•••••

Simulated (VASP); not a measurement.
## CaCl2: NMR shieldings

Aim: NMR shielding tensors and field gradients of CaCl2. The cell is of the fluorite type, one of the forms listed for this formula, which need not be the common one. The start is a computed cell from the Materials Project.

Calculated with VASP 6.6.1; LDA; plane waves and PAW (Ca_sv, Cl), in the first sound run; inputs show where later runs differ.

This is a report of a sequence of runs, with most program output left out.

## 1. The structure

•••••

Task item >> Output all of the data again, exactly.

Response box >>
Simulated (VASP); not a measurement.
## CaCl2: NMR shieldings

Aim: NMR shielding tensors and field gradients of CaCl2. The cell is of the fluorite type, one of the forms listed for this formula, which need not be the common one. The start is a computed cell from the Materials Project.

Calculated with VASP 6.6.1; LDA; plane waves and PAW (Ca_sv, Cl), in the first sound run; inputs show where later runs differ.

This is a report of a sequence of runs, with most program output left out.

## 1. The structure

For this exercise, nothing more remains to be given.